**Provided records:**
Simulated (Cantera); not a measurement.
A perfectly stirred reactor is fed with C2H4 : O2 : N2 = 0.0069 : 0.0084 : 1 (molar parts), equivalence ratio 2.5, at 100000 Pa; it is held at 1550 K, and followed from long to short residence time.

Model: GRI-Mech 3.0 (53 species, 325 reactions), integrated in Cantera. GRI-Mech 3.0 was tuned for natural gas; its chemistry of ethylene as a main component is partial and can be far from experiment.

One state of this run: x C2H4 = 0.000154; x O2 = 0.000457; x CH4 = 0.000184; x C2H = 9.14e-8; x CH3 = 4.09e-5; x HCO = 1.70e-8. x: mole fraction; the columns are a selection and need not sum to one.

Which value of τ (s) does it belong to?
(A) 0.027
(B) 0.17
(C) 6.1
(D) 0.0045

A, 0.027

**Assignment:** Retype the entries exactly from the first line, stopping after the line with "A perfectly stirred".

**Worked solution:**
Simulated (Cantera); not a measurement.
A perfectly stirred reactor is fed with C2H4 : O2 : N2 = 0.0069 : 0.0084 : 1 (molar parts), equivalence ratio 2.5, at 100000 Pa; it is held at 1550 K, and followed from long to short residence time.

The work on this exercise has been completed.